- ACTION ITEM
Begin at the line containing "Theory: DFT PBE, scalar-relativistic, plane" in the entries below and end at the line containing "Formation energies are"; transcribe that range exactly and nothing outside it.

--- DATASET RECORDS Enclosed Below ---
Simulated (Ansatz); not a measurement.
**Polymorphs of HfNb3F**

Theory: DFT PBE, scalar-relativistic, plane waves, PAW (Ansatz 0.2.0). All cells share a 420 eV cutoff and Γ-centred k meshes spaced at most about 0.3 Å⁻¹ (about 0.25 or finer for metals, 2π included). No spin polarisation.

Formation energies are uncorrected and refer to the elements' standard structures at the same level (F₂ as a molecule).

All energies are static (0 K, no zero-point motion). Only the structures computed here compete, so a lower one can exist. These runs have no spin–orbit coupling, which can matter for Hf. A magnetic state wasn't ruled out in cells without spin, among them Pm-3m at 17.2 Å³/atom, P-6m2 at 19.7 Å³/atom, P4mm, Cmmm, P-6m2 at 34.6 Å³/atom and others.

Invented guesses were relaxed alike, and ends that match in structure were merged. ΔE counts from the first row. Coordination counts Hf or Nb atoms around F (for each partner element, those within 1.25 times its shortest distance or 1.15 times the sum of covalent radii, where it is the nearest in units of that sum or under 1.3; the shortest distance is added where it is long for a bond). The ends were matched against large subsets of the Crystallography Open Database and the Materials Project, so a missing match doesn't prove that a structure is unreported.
--- End of Enclosed DATASET RECORDS ---

- TASK OUTPUT
Theory: DFT PBE, scalar-relativistic, plane waves, PAW (Ansatz 0.2.0). All cells share a 420 eV cutoff and Γ-centred k meshes spaced at most about 0.3 Å⁻¹ (about 0.25 or finer for metals, 2π included). No spin polarisation.

Formation energies are uncorrected and refer to the elements' standard structures at the same level (F₂ as a molecule).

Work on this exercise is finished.